• **WORK INSTRUCTION**: Output must match the data below exactly from its first line through the line that contains "InHSCl₂, molecule in", with no other line.

• **GIVEN INFORMATION**:
##############################

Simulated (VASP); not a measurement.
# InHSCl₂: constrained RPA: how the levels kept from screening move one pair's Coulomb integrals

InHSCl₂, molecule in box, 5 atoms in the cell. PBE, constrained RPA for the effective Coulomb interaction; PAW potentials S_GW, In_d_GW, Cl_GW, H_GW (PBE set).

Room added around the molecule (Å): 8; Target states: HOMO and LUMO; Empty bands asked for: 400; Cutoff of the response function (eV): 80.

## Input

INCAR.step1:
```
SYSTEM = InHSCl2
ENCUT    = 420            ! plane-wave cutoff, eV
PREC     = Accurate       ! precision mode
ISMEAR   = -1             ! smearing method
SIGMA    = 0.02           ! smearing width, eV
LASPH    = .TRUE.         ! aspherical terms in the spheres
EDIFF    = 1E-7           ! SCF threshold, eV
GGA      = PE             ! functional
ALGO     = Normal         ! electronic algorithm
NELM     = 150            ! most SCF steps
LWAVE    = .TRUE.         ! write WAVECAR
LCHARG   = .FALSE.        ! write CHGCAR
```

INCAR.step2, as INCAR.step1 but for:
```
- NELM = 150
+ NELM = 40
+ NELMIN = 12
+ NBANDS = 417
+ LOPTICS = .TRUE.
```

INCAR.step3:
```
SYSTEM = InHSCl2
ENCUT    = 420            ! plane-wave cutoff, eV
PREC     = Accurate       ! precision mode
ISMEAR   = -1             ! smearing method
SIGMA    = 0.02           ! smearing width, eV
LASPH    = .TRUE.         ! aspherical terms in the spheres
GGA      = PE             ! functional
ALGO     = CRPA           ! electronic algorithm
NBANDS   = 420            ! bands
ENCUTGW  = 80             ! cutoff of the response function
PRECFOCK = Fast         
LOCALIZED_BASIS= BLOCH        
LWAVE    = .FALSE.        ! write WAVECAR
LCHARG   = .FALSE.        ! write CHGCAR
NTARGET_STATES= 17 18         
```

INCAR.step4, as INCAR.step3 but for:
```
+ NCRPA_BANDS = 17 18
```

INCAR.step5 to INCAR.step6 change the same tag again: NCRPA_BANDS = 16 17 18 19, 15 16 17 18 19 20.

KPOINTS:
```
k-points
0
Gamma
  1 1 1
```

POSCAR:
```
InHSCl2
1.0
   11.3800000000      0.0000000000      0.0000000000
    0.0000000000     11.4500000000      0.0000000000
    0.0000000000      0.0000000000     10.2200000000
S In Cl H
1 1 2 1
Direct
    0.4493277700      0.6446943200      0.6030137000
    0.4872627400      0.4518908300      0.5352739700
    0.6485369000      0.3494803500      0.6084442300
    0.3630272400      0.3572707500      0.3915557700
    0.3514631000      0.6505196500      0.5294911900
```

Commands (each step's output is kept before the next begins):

##############################

• **YOUR RESPONSE**:
Simulated (VASP); not a measurement.
# InHSCl₂: constrained RPA: how the levels kept from screening move one pair's Coulomb integrals

InHSCl₂, molecule in box, 5 atoms in the cell. PBE, constrained RPA for the effective Coulomb interaction; PAW potentials S_GW, In_d_GW, Cl_GW, H_GW (PBE set).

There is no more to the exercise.